• **PROVIDED DATA**:
▶

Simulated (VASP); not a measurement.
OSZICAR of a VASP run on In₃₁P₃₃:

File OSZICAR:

◀

• **EXERCISE**: The lines above, from the start of the records through the one containing "OSZICAR of a", are to be printed exactly, and nothing else is to be included.

• **ANSWER SPACE**:
Simulated (VASP); not a measurement.
OSZICAR of a VASP run on In₃₁P₃₃:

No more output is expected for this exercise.